### REQUIRED ACTION
From the first line to the last, copy the listing below word for word.

### AVAILABLE DATA
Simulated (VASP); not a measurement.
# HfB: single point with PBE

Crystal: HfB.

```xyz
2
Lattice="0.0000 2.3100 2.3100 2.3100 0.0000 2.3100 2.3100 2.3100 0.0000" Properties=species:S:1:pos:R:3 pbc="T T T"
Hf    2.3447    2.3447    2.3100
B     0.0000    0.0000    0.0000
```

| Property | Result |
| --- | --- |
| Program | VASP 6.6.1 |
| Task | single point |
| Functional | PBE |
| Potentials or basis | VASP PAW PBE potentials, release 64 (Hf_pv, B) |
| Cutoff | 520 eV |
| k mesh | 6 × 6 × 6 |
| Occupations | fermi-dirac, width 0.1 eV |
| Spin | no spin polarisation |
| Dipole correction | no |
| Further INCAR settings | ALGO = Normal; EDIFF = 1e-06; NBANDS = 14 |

### EXERCISE RESULT
Simulated (VASP); not a measurement.
# HfB: single point with PBE

Crystal: HfB.

```xyz
2
Lattice="0.0000 2.3100 2.3100 2.3100 0.0000 2.3100 2.3100 2.3100 0.0000" Properties=species:S:1:pos:R:3 pbc="T T T"
Hf    2.3447    2.3447    2.3100
B     0.0000    0.0000    0.0000
```

| Property | Result |
| --- | --- |
| Program | VASP 6.6.1 |
| Task | single point |
| Functional | PBE |
| Potentials or basis | VASP PAW PBE potentials, release 64 (Hf_pv, B) |
| Cutoff | 520 eV |
| k mesh | 6 × 6 × 6 |
| Occupations | fermi-dirac, width 0.1 eV |
| Spin | no spin polarisation |
| Dipole correction | no |
| Further INCAR settings | ALGO = Normal; EDIFF = 1e-06; NBANDS = 14 |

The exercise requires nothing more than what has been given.